- **Listed entries**:
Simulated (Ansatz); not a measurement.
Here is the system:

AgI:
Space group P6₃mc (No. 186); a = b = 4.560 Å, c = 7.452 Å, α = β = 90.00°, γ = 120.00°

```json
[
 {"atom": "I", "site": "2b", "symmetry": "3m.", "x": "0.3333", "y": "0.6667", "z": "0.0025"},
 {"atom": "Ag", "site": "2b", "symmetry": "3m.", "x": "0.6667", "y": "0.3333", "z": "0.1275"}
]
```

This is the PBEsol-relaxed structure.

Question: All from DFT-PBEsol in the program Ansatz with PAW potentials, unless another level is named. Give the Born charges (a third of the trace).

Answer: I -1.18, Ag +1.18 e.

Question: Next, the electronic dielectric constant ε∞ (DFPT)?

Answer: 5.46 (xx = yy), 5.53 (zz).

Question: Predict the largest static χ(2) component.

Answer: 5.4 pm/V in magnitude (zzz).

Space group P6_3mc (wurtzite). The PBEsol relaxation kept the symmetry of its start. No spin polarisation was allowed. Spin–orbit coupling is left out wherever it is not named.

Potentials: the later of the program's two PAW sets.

- **Brief**:
Copy each record from above exactly, and include every line.

- **Response**:
Simulated (Ansatz); not a measurement.
Here is the system:

AgI:
Space group P6₃mc (No. 186); a = b = 4.560 Å, c = 7.452 Å, α = β = 90.00°, γ = 120.00°

```json
[
 {"atom": "I", "site": "2b", "symmetry": "3m.", "x": "0.3333", "y": "0.6667", "z": "0.0025"},
 {"atom": "Ag", "site": "2b", "symmetry": "3m.", "x": "0.6667", "y": "0.3333", "z": "0.1275"}
]
```

This is the PBEsol-relaxed structure.

Question: All from DFT-PBEsol in the program Ansatz with PAW potentials, unless another level is named. Give the Born charges (a third of the trace).

Answer: I -1.18, Ag +1.18 e.

Question: Next, the electronic dielectric constant ε∞ (DFPT)?

Answer: 5.46 (xx = yy), 5.53 (zz).

Question: Predict the largest static χ(2) component.

Answer: 5.4 pm/V in magnitude (zzz).

Space group P6_3mc (wurtzite). The PBEsol relaxation kept the symmetry of its start. No spin polarisation was allowed. Spin–orbit coupling is left out wherever it is not named.

Potentials: the later of the program's two PAW sets.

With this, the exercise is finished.